* Record extracts *

# # # # #

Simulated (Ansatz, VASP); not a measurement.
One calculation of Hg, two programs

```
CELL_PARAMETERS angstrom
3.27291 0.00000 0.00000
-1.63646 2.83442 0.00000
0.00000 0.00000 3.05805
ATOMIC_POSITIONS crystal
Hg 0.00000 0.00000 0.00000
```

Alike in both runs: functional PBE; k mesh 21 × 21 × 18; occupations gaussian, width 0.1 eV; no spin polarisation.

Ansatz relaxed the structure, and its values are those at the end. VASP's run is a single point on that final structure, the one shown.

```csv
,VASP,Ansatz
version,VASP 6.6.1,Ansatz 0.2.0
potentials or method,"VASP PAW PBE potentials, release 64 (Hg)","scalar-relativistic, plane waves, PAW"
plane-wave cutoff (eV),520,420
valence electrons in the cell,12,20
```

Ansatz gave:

# # # # #

* Task item *
Please retype the whole of the material above exactly.

* Exercise result *
Simulated (Ansatz, VASP); not a measurement.
One calculation of Hg, two programs

```
CELL_PARAMETERS angstrom
3.27291 0.00000 0.00000
-1.63646 2.83442 0.00000
0.00000 0.00000 3.05805
ATOMIC_POSITIONS crystal
Hg 0.00000 0.00000 0.00000
```

Alike in both runs: functional PBE; k mesh 21 × 21 × 18; occupations gaussian, width 0.1 eV; no spin polarisation.

Ansatz relaxed the structure, and its values are those at the end. VASP's run is a single point on that final structure, the one shown.

```csv
,VASP,Ansatz
version,VASP 6.6.1,Ansatz 0.2.0
potentials or method,"VASP PAW PBE potentials, release 64 (Hg)","scalar-relativistic, plane waves, PAW"
plane-wave cutoff (eV),520,420
valence electrons in the cell,12,20
```

Ansatz gave:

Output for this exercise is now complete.